* Requirement
Repeat the listing in full. Nothing may be added or left out.

* Data
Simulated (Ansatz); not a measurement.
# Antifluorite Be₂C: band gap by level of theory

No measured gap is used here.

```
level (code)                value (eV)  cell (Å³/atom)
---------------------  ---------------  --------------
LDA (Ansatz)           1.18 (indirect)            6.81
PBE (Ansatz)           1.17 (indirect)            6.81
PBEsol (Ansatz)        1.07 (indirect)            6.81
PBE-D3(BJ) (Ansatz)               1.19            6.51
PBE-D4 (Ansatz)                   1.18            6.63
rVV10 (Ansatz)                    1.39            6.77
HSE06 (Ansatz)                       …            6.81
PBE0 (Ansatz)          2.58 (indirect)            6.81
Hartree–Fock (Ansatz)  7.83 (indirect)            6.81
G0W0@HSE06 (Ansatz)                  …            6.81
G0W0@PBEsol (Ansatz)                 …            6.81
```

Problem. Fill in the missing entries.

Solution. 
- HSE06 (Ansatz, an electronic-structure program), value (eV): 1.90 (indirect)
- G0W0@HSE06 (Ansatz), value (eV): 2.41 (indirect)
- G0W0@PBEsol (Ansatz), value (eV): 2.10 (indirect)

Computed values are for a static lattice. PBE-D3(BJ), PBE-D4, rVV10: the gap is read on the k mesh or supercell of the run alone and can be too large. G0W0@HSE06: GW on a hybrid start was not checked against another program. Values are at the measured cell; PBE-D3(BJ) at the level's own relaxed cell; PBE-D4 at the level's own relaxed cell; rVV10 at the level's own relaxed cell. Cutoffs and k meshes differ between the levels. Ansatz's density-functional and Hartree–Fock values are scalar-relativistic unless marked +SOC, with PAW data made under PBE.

* Exercise output
Simulated (Ansatz); not a measurement.
# Antifluorite Be₂C: band gap by level of theory

No measured gap is used here.

```
level (code)                value (eV)  cell (Å³/atom)
---------------------  ---------------  --------------
LDA (Ansatz)           1.18 (indirect)            6.81
PBE (Ansatz)           1.17 (indirect)            6.81
PBEsol (Ansatz)        1.07 (indirect)            6.81
PBE-D3(BJ) (Ansatz)               1.19            6.51
PBE-D4 (Ansatz)                   1.18            6.63
rVV10 (Ansatz)                    1.39            6.77
HSE06 (Ansatz)                       …            6.81
PBE0 (Ansatz)          2.58 (indirect)            6.81
Hartree–Fock (Ansatz)  7.83 (indirect)            6.81
G0W0@HSE06 (Ansatz)                  …            6.81
G0W0@PBEsol (Ansatz)                 …            6.81
```

Problem. Fill in the missing entries.

Solution. 
- HSE06 (Ansatz, an electronic-structure program), value (eV): 1.90 (indirect)
- G0W0@HSE06 (Ansatz), value (eV): 2.41 (indirect)
- G0W0@PBEsol (Ansatz), value (eV): 2.10 (indirect)

Computed values are for a static lattice. PBE-D3(BJ), PBE-D4, rVV10: the gap is read on the k mesh or supercell of the run alone and can be too large. G0W0@HSE06: GW on a hybrid start was not checked against another program. Values are at the measured cell; PBE-D3(BJ) at the level's own relaxed cell; PBE-D4 at the level's own relaxed cell; rVV10 at the level's own relaxed cell. Cutoffs and k meshes differ between the levels. Ansatz's density-functional and Hartree–Fock values are scalar-relativistic unless marked +SOC, with PAW data made under PBE.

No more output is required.